| DATA SUPPLIED |
- Opening Delimiter -

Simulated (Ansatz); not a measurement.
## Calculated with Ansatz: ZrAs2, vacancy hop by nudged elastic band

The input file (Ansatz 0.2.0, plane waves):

- Closing Delimiter -

| REQUIREMENT |
A complete, exact copy of the material above is the expected answer.

| YOUR SOLUTION |
Simulated (Ansatz); not a measurement.
## Calculated with Ansatz: ZrAs2, vacancy hop by nudged elastic band

The input file (Ansatz 0.2.0, plane waves):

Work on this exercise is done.